**WORK REQUEST:** Set down the full data below exactly as given, please.

**PROVIDED INFORMATION:**
-=-=-

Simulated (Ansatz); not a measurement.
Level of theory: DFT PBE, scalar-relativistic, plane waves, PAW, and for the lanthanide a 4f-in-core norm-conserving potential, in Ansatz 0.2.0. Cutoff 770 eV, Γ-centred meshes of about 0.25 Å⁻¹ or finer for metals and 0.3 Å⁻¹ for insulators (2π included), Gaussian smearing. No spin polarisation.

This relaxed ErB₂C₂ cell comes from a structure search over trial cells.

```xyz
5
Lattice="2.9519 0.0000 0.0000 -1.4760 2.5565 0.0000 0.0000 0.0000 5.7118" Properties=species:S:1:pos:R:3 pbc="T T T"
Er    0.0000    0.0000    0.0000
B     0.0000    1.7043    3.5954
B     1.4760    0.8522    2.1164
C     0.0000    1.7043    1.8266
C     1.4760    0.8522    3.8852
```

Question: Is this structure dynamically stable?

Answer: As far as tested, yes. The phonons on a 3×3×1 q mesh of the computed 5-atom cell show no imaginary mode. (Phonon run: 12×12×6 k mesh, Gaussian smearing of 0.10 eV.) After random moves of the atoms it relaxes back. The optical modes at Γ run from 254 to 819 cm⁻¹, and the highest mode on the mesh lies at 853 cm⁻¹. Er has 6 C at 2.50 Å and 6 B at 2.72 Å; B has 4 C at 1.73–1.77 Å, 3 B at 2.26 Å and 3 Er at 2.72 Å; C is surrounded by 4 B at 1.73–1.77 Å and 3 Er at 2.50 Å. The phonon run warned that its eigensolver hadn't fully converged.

-=-=-

**SOLUTION:**
Simulated (Ansatz); not a measurement.
Level of theory: DFT PBE, scalar-relativistic, plane waves, PAW, and for the lanthanide a 4f-in-core norm-conserving potential, in Ansatz 0.2.0. Cutoff 770 eV, Γ-centred meshes of about 0.25 Å⁻¹ or finer for metals and 0.3 Å⁻¹ for insulators (2π included), Gaussian smearing. No spin polarisation.

This relaxed ErB₂C₂ cell comes from a structure search over trial cells.

```xyz
5
Lattice="2.9519 0.0000 0.0000 -1.4760 2.5565 0.0000 0.0000 0.0000 5.7118" Properties=species:S:1:pos:R:3 pbc="T T T"
Er    0.0000    0.0000    0.0000
B     0.0000    1.7043    3.5954
B     1.4760    0.8522    2.1164
C     0.0000    1.7043    1.8266
C     1.4760    0.8522    3.8852
```

Question: Is this structure dynamically stable?

Answer: As far as tested, yes. The phonons on a 3×3×1 q mesh of the computed 5-atom cell show no imaginary mode. (Phonon run: 12×12×6 k mesh, Gaussian smearing of 0.10 eV.) After random moves of the atoms it relaxes back. The optical modes at Γ run from 254 to 819 cm⁻¹, and the highest mode on the mesh lies at 853 cm⁻¹. Er has 6 C at 2.50 Å and 6 B at 2.72 Å; B has 4 C at 1.73–1.77 Å, 3 B at 2.26 Å and 3 Er at 2.72 Å; C is surrounded by 4 B at 1.73–1.77 Å and 3 Er at 2.50 Å. The phonon run warned that its eigensolver hadn't fully converged.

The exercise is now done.